§ Provided material:
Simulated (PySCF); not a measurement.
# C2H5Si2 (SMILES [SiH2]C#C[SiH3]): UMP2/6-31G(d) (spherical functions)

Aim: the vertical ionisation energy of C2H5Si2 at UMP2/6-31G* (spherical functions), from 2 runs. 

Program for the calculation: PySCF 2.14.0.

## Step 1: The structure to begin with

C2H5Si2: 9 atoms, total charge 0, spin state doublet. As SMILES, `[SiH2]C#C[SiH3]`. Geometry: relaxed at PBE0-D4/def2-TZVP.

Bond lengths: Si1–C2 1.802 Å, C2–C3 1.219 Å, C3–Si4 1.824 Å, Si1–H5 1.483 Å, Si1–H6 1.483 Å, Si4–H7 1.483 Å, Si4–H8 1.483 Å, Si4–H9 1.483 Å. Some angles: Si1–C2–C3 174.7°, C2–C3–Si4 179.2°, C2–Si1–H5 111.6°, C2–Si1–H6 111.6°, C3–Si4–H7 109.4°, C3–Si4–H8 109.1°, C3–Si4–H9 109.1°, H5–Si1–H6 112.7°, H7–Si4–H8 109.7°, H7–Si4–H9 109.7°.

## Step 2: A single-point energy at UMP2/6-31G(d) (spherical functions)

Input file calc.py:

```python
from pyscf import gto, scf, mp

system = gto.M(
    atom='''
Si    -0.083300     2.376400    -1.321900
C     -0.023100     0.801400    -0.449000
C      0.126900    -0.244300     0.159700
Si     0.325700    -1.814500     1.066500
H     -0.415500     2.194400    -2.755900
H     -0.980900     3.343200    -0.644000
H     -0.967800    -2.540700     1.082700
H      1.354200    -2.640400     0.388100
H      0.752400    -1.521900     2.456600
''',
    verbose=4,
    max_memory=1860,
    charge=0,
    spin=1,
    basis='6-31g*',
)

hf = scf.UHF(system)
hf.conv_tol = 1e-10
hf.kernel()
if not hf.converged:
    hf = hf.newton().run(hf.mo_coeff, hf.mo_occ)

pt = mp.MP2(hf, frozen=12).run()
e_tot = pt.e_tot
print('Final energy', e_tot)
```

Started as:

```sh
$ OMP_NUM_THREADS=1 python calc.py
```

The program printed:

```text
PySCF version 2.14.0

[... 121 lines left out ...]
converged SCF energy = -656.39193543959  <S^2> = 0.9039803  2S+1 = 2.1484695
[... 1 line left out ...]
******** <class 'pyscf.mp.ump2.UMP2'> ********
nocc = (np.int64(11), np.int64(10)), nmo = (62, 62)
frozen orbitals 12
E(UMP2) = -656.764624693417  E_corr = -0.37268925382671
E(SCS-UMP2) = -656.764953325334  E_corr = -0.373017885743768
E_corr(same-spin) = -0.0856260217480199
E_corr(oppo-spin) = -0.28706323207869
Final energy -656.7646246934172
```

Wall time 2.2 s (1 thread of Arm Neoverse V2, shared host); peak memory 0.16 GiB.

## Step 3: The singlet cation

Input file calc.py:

§ Exercise:
Set down, from the entries above, exactly the lines from the one with "# C2H5Si2 (SMILES" up to and including the one with "## Step 1: The structure to begin with", and no other lines.

§ Task solution:
# C2H5Si2 (SMILES [SiH2]C#C[SiH3]): UMP2/6-31G(d) (spherical functions)

Aim: the vertical ionisation energy of C2H5Si2 at UMP2/6-31G* (spherical functions), from 2 runs. 

Program for the calculation: PySCF 2.14.0.

## Step 1: The structure to begin with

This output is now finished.